**REQUIREMENT**
For the listing that follows, give again exactly the lines from the one with "Distant atoms are" to the one with "constants in cm⁻¹?", including both.

**RECORDS PROVIDED**
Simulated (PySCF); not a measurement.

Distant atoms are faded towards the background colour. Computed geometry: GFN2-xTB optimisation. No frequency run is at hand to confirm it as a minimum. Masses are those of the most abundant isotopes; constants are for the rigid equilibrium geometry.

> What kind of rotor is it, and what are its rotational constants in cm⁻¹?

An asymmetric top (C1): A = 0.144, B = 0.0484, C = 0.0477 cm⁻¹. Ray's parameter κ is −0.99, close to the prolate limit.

**TASK SOLUTION**
Distant atoms are faded towards the background colour. Computed geometry: GFN2-xTB optimisation. No frequency run is at hand to confirm it as a minimum. Masses are those of the most abundant isotopes; constants are for the rigid equilibrium geometry.

> What kind of rotor is it, and what are its rotational constants in cm⁻¹?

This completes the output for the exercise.